═══

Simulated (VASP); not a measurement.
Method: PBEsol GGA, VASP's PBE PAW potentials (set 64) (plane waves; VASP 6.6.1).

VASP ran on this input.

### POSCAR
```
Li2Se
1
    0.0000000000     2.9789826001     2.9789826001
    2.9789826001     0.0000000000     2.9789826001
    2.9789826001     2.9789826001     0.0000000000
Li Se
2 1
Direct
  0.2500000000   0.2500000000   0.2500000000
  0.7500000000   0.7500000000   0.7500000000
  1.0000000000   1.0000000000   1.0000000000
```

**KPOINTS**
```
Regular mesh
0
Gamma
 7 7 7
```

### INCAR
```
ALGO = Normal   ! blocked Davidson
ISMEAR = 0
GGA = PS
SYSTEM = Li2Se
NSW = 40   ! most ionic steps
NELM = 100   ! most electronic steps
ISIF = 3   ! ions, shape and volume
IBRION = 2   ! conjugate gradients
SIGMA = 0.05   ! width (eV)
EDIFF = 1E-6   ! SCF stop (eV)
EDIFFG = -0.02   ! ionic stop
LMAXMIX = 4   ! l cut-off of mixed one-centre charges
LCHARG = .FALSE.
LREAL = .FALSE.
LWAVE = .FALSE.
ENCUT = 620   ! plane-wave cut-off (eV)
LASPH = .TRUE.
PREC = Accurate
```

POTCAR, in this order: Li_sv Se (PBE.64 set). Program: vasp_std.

═══

### Exercise
Copy out the full listing exactly.

### Exercise answer
Simulated (VASP); not a measurement.
Method: PBEsol GGA, VASP's PBE PAW potentials (set 64) (plane waves; VASP 6.6.1).

VASP ran on this input.

### POSCAR
```
Li2Se
1
    0.0000000000     2.9789826001     2.9789826001
    2.9789826001     0.0000000000     2.9789826001
    2.9789826001     2.9789826001     0.0000000000
Li Se
2 1
Direct
  0.2500000000   0.2500000000   0.2500000000
  0.7500000000   0.7500000000   0.7500000000
  1.0000000000   1.0000000000   1.0000000000
```

**KPOINTS**
```
Regular mesh
0
Gamma
 7 7 7
```

### INCAR
```
ALGO = Normal   ! blocked Davidson
ISMEAR = 0
GGA = PS
SYSTEM = Li2Se
NSW = 40   ! most ionic steps
NELM = 100   ! most electronic steps
ISIF = 3   ! ions, shape and volume
IBRION = 2   ! conjugate gradients
SIGMA = 0.05   ! width (eV)
EDIFF = 1E-6   ! SCF stop (eV)
EDIFFG = -0.02   ! ionic stop
LMAXMIX = 4   ! l cut-off of mixed one-centre charges
LCHARG = .FALSE.
LREAL = .FALSE.
LWAVE = .FALSE.
ENCUT = 620   ! plane-wave cut-off (eV)
LASPH = .TRUE.
PREC = Accurate
```

POTCAR, in this order: Li_sv Se (PBE.64 set). Program: vasp_std.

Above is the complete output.